-- Task item --
Write out exactly the first lines of the listing, ending on the line that contains "## 1. The molecule".

-- Available data --
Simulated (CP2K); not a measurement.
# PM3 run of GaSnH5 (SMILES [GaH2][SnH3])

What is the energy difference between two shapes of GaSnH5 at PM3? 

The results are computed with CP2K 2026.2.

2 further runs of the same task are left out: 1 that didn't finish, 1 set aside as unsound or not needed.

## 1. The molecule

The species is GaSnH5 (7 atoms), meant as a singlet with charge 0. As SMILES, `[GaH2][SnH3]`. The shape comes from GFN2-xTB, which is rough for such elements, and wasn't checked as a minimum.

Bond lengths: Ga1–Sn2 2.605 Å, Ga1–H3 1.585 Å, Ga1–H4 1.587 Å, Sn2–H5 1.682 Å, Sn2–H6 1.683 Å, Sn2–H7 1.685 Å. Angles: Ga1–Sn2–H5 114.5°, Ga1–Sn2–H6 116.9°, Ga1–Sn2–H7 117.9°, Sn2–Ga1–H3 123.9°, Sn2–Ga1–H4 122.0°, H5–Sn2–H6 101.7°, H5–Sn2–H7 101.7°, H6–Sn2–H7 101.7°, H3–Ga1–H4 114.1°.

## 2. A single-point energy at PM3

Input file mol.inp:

-- Worked solution --
Simulated (CP2K); not a measurement.
# PM3 run of GaSnH5 (SMILES [GaH2][SnH3])

What is the energy difference between two shapes of GaSnH5 at PM3? 

The results are computed with CP2K 2026.2.

2 further runs of the same task are left out: 1 that didn't finish, 1 set aside as unsound or not needed.

## 1. The molecule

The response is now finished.